WORK REQUEST → Please write out, exactly as given, every line of the entries below up to and including the line with "(Cell as relaxed with PBE.)".

___ RECORDS SHOWN ___

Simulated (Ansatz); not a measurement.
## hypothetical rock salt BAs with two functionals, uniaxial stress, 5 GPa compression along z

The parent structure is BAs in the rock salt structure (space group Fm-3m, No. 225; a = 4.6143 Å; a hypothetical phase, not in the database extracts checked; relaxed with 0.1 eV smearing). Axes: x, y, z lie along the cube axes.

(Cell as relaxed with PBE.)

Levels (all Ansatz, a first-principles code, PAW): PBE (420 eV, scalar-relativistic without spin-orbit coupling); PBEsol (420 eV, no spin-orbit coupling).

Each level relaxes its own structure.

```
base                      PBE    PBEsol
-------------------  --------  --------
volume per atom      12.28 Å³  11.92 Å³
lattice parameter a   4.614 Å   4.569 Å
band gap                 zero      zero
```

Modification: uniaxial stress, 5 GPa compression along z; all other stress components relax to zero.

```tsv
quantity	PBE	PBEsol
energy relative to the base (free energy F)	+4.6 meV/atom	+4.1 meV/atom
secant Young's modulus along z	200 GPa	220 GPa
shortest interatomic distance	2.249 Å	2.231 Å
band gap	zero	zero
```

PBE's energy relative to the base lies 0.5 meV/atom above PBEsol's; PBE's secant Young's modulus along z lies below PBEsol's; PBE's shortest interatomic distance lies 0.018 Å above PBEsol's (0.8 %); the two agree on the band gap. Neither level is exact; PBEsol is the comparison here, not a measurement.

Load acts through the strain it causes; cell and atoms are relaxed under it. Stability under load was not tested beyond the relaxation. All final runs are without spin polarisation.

___

ANSWER SPACE →
Simulated (Ansatz); not a measurement.
## hypothetical rock salt BAs with two functionals, uniaxial stress, 5 GPa compression along z

The parent structure is BAs in the rock salt structure (space group Fm-3m, No. 225; a = 4.6143 Å; a hypothetical phase, not in the database extracts checked; relaxed with 0.1 eV smearing). Axes: x, y, z lie along the cube axes.

(Cell as relaxed with PBE.)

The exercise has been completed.